Repeat back every line of the data, exactly.

-- RECORDED INFORMATION follows --

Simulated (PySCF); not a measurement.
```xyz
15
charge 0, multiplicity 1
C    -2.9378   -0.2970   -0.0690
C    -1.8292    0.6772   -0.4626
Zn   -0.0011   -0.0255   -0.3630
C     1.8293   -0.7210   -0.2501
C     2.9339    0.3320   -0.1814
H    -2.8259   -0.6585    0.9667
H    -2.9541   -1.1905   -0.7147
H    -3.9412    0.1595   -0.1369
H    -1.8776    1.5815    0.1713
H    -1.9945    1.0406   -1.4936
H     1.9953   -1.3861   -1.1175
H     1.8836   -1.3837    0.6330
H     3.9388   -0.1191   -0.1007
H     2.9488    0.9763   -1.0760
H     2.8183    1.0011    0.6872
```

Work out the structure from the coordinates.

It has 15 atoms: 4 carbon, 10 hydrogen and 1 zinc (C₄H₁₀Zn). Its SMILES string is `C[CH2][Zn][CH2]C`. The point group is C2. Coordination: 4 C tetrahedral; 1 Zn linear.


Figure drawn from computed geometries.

-- RECORDED INFORMATION concluded --

**RESPONSE AREA:**
Simulated (PySCF); not a measurement.
```xyz
15
charge 0, multiplicity 1
C    -2.9378   -0.2970   -0.0690
C    -1.8292    0.6772   -0.4626
Zn   -0.0011   -0.0255   -0.3630
C     1.8293   -0.7210   -0.2501
C     2.9339    0.3320   -0.1814
H    -2.8259   -0.6585    0.9667
H    -2.9541   -1.1905   -0.7147
H    -3.9412    0.1595   -0.1369
H    -1.8776    1.5815    0.1713
H    -1.9945    1.0406   -1.4936
H     1.9953   -1.3861   -1.1175
H     1.8836   -1.3837    0.6330
H     3.9388   -0.1191   -0.1007
H     2.9488    0.9763   -1.0760
H     2.8183    1.0011    0.6872
```

Work out the structure from the coordinates.

It has 15 atoms: 4 carbon, 10 hydrogen and 1 zinc (C₄H₁₀Zn). Its SMILES string is `C[CH2][Zn][CH2]C`. The point group is C2. Coordination: 4 C tetrahedral; 1 Zn linear.


Figure drawn from computed geometries.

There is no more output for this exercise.